Recorded data:
_ _ _ _ _ _ _

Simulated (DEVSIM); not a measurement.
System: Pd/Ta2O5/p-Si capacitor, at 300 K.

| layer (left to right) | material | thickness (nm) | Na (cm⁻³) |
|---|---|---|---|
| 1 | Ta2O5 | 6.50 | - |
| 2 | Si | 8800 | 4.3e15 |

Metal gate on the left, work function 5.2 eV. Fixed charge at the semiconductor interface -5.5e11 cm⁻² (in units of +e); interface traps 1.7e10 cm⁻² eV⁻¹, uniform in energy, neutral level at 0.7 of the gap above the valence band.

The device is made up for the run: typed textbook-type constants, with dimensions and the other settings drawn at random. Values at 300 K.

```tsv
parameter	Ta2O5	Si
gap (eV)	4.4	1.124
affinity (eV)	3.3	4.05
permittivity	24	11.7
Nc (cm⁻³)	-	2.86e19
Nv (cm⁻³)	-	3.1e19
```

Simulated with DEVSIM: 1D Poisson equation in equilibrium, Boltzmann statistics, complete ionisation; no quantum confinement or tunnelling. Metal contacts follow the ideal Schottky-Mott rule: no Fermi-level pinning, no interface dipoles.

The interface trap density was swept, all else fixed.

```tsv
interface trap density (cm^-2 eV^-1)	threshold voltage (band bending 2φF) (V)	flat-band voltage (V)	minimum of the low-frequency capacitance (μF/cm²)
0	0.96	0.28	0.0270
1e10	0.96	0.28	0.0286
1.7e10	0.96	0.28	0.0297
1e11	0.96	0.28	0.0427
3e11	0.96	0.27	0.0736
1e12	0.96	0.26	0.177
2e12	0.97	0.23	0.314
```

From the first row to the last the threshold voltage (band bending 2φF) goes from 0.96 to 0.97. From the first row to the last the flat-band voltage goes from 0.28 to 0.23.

_ _ _ _ _ _ _

Work instruction: Set down, unchanged, only those lines above that fall between the line with "The device is" and the line with "Simulated with DEVSIM: 1D", the two end lines included.

Written solution:
The device is made up for the run: typed textbook-type constants, with dimensions and the other settings drawn at random. Values at 300 K.

```tsv
parameter	Ta2O5	Si
gap (eV)	4.4	1.124
affinity (eV)	3.3	4.05
permittivity	24	11.7
Nc (cm⁻³)	-	2.86e19
Nv (cm⁻³)	-	3.1e19
```

Simulated with DEVSIM: 1D Poisson equation in equilibrium, Boltzmann statistics, complete ionisation; no quantum confinement or tunnelling. Metal contacts follow the ideal Schottky-Mott rule: no Fermi-level pinning, no interface dipoles.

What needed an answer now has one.